▶ _Work item_
Please retype the material beneath this task exactly, starting with its first line and finishing with the line containing "the structures tell?**".

------ Data for review

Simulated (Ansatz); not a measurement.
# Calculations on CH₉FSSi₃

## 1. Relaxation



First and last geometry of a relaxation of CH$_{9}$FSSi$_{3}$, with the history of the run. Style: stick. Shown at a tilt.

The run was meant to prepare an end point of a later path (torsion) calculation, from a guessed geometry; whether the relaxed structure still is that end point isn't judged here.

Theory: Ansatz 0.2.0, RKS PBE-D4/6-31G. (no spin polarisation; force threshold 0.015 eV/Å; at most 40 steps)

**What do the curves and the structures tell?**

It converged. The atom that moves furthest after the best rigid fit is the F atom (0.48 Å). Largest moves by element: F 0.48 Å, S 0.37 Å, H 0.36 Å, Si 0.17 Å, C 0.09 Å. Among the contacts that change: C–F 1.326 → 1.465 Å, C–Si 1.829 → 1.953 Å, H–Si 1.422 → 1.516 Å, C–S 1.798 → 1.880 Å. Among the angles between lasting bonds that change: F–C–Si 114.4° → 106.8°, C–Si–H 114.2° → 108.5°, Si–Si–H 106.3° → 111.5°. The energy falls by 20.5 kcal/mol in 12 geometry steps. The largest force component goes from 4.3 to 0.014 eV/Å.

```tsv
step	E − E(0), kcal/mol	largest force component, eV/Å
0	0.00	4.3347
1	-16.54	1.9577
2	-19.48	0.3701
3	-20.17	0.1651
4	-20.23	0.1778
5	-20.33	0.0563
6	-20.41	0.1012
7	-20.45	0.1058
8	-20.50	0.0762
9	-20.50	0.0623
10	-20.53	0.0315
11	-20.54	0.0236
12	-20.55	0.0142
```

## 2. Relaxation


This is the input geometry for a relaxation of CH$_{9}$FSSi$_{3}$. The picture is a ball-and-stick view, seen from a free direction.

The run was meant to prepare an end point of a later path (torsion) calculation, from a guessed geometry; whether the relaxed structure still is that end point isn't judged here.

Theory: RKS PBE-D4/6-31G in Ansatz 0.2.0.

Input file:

------------

▶ _Exercise answer_
Simulated (Ansatz); not a measurement.
# Calculations on CH₉FSSi₃

## 1. Relaxation



First and last geometry of a relaxation of CH$_{9}$FSSi$_{3}$, with the history of the run. Style: stick. Shown at a tilt.

The run was meant to prepare an end point of a later path (torsion) calculation, from a guessed geometry; whether the relaxed structure still is that end point isn't judged here.

Theory: Ansatz 0.2.0, RKS PBE-D4/6-31G. (no spin polarisation; force threshold 0.015 eV/Å; at most 40 steps)

**What do the curves and the structures tell?**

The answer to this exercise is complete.